════════

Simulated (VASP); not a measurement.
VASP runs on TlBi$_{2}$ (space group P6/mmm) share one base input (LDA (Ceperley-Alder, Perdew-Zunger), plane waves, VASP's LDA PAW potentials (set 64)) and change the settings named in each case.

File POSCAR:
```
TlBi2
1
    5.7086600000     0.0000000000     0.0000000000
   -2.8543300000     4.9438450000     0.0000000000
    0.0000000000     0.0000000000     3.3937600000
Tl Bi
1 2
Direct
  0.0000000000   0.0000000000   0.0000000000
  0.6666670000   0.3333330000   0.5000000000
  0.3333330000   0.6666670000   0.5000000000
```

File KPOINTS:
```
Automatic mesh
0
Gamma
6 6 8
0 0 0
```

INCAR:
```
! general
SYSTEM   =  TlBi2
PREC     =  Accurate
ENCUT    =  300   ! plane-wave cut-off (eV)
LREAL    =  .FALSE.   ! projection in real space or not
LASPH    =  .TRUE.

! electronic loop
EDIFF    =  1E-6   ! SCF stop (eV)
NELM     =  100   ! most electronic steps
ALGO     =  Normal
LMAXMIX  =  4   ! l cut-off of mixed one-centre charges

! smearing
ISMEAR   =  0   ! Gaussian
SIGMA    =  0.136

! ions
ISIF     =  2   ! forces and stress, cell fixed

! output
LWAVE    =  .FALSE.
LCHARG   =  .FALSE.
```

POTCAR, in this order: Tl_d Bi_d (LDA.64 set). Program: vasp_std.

════════

Give every record again, exactly as it appears.

● REPLY:
Simulated (VASP); not a measurement.
VASP runs on TlBi$_{2}$ (space group P6/mmm) share one base input (LDA (Ceperley-Alder, Perdew-Zunger), plane waves, VASP's LDA PAW potentials (set 64)) and change the settings named in each case.

File POSCAR:
```
TlBi2
1
    5.7086600000     0.0000000000     0.0000000000
   -2.8543300000     4.9438450000     0.0000000000
    0.0000000000     0.0000000000     3.3937600000
Tl Bi
1 2
Direct
  0.0000000000   0.0000000000   0.0000000000
  0.6666670000   0.3333330000   0.5000000000
  0.3333330000   0.6666670000   0.5000000000
```

File KPOINTS:
```
Automatic mesh
0
Gamma
6 6 8
0 0 0
```

INCAR:
```
! general
SYSTEM   =  TlBi2
PREC     =  Accurate
ENCUT    =  300   ! plane-wave cut-off (eV)
LREAL    =  .FALSE.   ! projection in real space or not
LASPH    =  .TRUE.

! electronic loop
EDIFF    =  1E-6   ! SCF stop (eV)
NELM     =  100   ! most electronic steps
ALGO     =  Normal
LMAXMIX  =  4   ! l cut-off of mixed one-centre charges

! smearing
ISMEAR   =  0   ! Gaussian
SIGMA    =  0.136

! ions
ISIF     =  2   ! forces and stress, cell fixed

! output
LWAVE    =  .FALSE.
LCHARG   =  .FALSE.
```

POTCAR, in this order: Tl_d Bi_d (LDA.64 set). Program: vasp_std.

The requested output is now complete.